▶ **Task item**:
Please restate, word for word, the lines below that begin at the one with "Consider TlCl in" and end at the one with "Then B = −ΔP/(ΔV/V₀)". Leave out all other lines.

▶ **Provided material**:
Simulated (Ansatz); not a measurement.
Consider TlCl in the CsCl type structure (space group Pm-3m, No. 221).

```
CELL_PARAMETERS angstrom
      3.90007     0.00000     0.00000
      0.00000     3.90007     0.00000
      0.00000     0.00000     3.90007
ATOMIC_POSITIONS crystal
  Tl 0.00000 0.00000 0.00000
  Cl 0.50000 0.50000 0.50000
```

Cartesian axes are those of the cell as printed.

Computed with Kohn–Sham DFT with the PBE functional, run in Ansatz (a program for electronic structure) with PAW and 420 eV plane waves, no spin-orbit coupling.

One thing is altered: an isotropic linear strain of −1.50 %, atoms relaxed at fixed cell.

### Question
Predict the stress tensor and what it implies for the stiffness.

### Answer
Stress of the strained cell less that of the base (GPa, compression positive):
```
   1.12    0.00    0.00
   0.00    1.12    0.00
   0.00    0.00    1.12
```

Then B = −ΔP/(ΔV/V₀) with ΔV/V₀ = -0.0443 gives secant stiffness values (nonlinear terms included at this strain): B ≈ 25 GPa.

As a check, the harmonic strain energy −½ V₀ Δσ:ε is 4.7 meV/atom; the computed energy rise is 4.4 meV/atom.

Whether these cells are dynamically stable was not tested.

▶ **Your solution**:
Consider TlCl in the CsCl type structure (space group Pm-3m, No. 221).

```
CELL_PARAMETERS angstrom
      3.90007     0.00000     0.00000
      0.00000     3.90007     0.00000
      0.00000     0.00000     3.90007
ATOMIC_POSITIONS crystal
  Tl 0.00000 0.00000 0.00000
  Cl 0.50000 0.50000 0.50000
```

Cartesian axes are those of the cell as printed.

Computed with Kohn–Sham DFT with the PBE functional, run in Ansatz (a program for electronic structure) with PAW and 420 eV plane waves, no spin-orbit coupling.

One thing is altered: an isotropic linear strain of −1.50 %, atoms relaxed at fixed cell.

### Question
Predict the stress tensor and what it implies for the stiffness.

### Answer
Stress of the strained cell less that of the base (GPa, compression positive):
```
   1.12    0.00    0.00
   0.00    1.12    0.00
   0.00    0.00    1.12
```

Then B = −ΔP/(ΔV/V₀) with ΔV/V₀ = -0.0443 gives secant stiffness values (nonlinear terms included at this strain): B ≈ 25 GPa.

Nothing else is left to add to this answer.